RECORD EXTRACTS:
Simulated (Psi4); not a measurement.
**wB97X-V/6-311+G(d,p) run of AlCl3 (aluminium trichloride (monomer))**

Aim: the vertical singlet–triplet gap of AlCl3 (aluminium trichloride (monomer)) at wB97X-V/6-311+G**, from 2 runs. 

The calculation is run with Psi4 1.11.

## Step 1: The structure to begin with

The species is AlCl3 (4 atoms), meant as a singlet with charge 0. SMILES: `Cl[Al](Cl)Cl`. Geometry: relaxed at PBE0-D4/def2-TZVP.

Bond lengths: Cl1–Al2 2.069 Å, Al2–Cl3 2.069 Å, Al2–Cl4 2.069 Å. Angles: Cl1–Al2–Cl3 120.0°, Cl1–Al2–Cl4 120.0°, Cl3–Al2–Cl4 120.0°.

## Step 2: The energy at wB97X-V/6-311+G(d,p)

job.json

REQUIREMENT:
Write out, please, all of the material above exactly as written.

EXERCISE RESULT:
Simulated (Psi4); not a measurement.
**wB97X-V/6-311+G(d,p) run of AlCl3 (aluminium trichloride (monomer))**

Aim: the vertical singlet–triplet gap of AlCl3 (aluminium trichloride (monomer)) at wB97X-V/6-311+G**, from 2 runs. 

The calculation is run with Psi4 1.11.

## Step 1: The structure to begin with

The species is AlCl3 (4 atoms), meant as a singlet with charge 0. SMILES: `Cl[Al](Cl)Cl`. Geometry: relaxed at PBE0-D4/def2-TZVP.

Bond lengths: Cl1–Al2 2.069 Å, Al2–Cl3 2.069 Å, Al2–Cl4 2.069 Å. Angles: Cl1–Al2–Cl3 120.0°, Cl1–Al2–Cl4 120.0°, Cl3–Al2–Cl4 120.0°.

## Step 2: The energy at wB97X-V/6-311+G(d,p)

job.json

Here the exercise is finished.